◆ **RECORDED INFORMATION**:
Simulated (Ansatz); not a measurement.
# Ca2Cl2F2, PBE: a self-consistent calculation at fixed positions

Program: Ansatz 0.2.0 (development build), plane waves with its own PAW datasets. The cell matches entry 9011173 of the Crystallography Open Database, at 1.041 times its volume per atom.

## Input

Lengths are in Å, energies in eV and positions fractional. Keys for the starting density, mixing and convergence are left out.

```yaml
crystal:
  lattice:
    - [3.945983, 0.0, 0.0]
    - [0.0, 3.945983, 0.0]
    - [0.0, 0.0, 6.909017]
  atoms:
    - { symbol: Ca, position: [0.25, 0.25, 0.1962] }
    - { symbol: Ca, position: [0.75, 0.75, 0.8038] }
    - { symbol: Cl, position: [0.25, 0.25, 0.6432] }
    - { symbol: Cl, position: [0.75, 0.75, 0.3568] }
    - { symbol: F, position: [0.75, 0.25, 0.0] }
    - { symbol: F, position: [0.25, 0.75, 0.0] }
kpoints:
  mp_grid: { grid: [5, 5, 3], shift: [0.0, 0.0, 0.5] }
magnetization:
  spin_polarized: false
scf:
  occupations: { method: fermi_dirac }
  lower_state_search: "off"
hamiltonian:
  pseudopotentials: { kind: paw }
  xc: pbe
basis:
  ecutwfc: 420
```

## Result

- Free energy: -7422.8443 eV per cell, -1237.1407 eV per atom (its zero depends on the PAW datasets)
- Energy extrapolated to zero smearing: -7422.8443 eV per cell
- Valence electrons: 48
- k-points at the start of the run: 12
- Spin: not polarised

◆ **REQUIREMENT**: The records above should be printed exactly, please, from the first line through the line containing "- k-points at the start of the run: 12", with both ends kept and nothing past it.

◆ **TASK OUTPUT**:
Simulated (Ansatz); not a measurement.
# Ca2Cl2F2, PBE: a self-consistent calculation at fixed positions

Program: Ansatz 0.2.0 (development build), plane waves with its own PAW datasets. The cell matches entry 9011173 of the Crystallography Open Database, at 1.041 times its volume per atom.

## Input

Lengths are in Å, energies in eV and positions fractional. Keys for the starting density, mixing and convergence are left out.

```yaml
crystal:
  lattice:
    - [3.945983, 0.0, 0.0]
    - [0.0, 3.945983, 0.0]
    - [0.0, 0.0, 6.909017]
  atoms:
    - { symbol: Ca, position: [0.25, 0.25, 0.1962] }
    - { symbol: Ca, position: [0.75, 0.75, 0.8038] }
    - { symbol: Cl, position: [0.25, 0.25, 0.6432] }
    - { symbol: Cl, position: [0.75, 0.75, 0.3568] }
    - { symbol: F, position: [0.75, 0.25, 0.0] }
    - { symbol: F, position: [0.25, 0.75, 0.0] }
kpoints:
  mp_grid: { grid: [5, 5, 3], shift: [0.0, 0.0, 0.5] }
magnetization:
  spin_polarized: false
scf:
  occupations: { method: fermi_dirac }
  lower_state_search: "off"
hamiltonian:
  pseudopotentials: { kind: paw }
  xc: pbe
basis:
  ecutwfc: 420
```

## Result

- Free energy: -7422.8443 eV per cell, -1237.1407 eV per atom (its zero depends on the PAW datasets)
- Energy extrapolated to zero smearing: -7422.8443 eV per cell
- Valence electrons: 48
- k-points at the start of the run: 12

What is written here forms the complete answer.